The entries below are to be written out again without alteration.

----------------

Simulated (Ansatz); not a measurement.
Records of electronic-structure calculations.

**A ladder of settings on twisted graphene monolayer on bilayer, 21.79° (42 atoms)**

----------------

Exercise response:
Simulated (Ansatz); not a measurement.
Records of electronic-structure calculations.

**A ladder of settings on twisted graphene monolayer on bilayer, 21.79° (42 atoms)**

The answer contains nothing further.